= BRIEF =
Each line from the start of the data below through the one containing "Task: single point" must be reproduced exactly.

= AVAILABLE DATA =
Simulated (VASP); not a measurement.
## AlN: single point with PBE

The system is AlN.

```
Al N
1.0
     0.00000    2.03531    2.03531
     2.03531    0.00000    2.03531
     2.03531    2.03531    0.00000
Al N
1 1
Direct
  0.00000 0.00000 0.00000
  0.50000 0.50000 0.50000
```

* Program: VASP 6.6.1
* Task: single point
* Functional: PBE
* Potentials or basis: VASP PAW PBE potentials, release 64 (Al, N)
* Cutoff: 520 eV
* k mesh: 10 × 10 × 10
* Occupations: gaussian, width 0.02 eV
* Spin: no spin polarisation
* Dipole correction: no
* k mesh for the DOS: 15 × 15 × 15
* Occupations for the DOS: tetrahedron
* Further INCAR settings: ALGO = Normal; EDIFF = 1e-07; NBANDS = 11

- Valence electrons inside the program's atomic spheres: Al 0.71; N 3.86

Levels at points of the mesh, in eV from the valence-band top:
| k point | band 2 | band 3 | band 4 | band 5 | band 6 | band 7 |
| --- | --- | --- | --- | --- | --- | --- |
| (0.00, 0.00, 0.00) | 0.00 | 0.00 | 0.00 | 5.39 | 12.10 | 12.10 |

= RESPONSE AREA =
Simulated (VASP); not a measurement.
## AlN: single point with PBE

The system is AlN.

```
Al N
1.0
     0.00000    2.03531    2.03531
     2.03531    0.00000    2.03531
     2.03531    2.03531    0.00000
Al N
1 1
Direct
  0.00000 0.00000 0.00000
  0.50000 0.50000 0.50000
```

* Program: VASP 6.6.1
* Task: single point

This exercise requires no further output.